> ACTIVITY: In the entries that follow, find the line containing "0 0 3 goes from"; from there, copy every line exactly through the line containing "behind the change.".

*** Begin section ***

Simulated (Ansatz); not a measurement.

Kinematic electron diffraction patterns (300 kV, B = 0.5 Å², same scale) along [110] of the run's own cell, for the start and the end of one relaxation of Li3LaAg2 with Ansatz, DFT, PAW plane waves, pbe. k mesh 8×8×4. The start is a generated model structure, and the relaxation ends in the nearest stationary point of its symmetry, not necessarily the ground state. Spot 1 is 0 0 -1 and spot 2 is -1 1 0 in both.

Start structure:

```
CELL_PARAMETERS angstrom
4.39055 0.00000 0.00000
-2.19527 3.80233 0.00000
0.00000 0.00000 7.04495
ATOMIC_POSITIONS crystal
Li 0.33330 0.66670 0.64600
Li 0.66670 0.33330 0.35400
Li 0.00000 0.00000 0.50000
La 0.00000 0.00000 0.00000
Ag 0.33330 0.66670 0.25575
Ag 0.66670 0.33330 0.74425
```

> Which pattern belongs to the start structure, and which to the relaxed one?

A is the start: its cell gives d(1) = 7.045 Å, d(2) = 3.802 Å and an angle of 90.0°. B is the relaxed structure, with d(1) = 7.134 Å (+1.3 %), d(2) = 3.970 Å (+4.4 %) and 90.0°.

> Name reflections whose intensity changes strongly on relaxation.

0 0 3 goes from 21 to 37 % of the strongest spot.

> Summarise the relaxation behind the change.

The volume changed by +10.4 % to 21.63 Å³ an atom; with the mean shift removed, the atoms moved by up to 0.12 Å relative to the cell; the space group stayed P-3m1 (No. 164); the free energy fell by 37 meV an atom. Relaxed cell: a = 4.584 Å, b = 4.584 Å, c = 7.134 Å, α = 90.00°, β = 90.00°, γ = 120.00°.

*** End section ***

> PROBLEM SOLUTION:
0 0 3 goes from 21 to 37 % of the strongest spot.

> Summarise the relaxation behind the change.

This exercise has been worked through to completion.